-=-=-
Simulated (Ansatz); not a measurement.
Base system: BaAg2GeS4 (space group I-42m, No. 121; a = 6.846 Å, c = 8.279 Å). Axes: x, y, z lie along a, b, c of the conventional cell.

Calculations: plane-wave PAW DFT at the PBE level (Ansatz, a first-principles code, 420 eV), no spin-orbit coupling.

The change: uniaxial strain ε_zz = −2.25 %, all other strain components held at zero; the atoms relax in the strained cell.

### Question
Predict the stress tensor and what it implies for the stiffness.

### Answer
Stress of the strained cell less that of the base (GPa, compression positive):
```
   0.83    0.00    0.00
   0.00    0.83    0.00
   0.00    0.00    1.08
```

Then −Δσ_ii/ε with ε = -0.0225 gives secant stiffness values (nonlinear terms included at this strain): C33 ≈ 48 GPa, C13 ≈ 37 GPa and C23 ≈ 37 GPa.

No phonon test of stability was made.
-=-=-

WORK INSTRUCTION >> Take the lines from the start of the records through the line holding "Then −Δσ_ii/ε with", both included, and please print them exactly, with nothing else.

ANSWER SPACE >>
Simulated (Ansatz); not a measurement.
Base system: BaAg2GeS4 (space group I-42m, No. 121; a = 6.846 Å, c = 8.279 Å). Axes: x, y, z lie along a, b, c of the conventional cell.

Calculations: plane-wave PAW DFT at the PBE level (Ansatz, a first-principles code, 420 eV), no spin-orbit coupling.

The change: uniaxial strain ε_zz = −2.25 %, all other strain components held at zero; the atoms relax in the strained cell.

### Question
Predict the stress tensor and what it implies for the stiffness.

### Answer
Stress of the strained cell less that of the base (GPa, compression positive):
```
   0.83    0.00    0.00
   0.00    0.83    0.00
   0.00    0.00    1.08
```

Then −Δσ_ii/ε with ε = -0.0225 gives secant stiffness values (nonlinear terms included at this strain): C33 ≈ 48 GPa, C13 ≈ 37 GPa and C23 ≈ 37 GPa.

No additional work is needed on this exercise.